Material supplied Start Marker

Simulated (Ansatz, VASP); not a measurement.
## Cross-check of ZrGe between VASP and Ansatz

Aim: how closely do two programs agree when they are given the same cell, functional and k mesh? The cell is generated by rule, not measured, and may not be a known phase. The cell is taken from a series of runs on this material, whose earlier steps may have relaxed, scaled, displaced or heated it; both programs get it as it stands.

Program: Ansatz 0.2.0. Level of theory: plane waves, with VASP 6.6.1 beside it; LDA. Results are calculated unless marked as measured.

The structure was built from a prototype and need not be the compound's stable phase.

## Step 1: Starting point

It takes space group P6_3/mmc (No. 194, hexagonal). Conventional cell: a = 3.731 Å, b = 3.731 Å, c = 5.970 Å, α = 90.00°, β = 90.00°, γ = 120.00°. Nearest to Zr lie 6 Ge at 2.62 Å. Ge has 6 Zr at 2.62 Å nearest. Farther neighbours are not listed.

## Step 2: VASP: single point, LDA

Material supplied End Marker

Please copy out the data above exactly.

--- Exercise answer ---
Simulated (Ansatz, VASP); not a measurement.
## Cross-check of ZrGe between VASP and Ansatz

Aim: how closely do two programs agree when they are given the same cell, functional and k mesh? The cell is generated by rule, not measured, and may not be a known phase. The cell is taken from a series of runs on this material, whose earlier steps may have relaxed, scaled, displaced or heated it; both programs get it as it stands.

Program: Ansatz 0.2.0. Level of theory: plane waves, with VASP 6.6.1 beside it; LDA. Results are calculated unless marked as measured.

The structure was built from a prototype and need not be the compound's stable phase.

## Step 1: Starting point

It takes space group P6_3/mmc (No. 194, hexagonal). Conventional cell: a = 3.731 Å, b = 3.731 Å, c = 5.970 Å, α = 90.00°, β = 90.00°, γ = 120.00°. Nearest to Zr lie 6 Ge at 2.62 Å. Ge has 6 Zr at 2.62 Å nearest. Farther neighbours are not listed.

## Step 2: VASP: single point, LDA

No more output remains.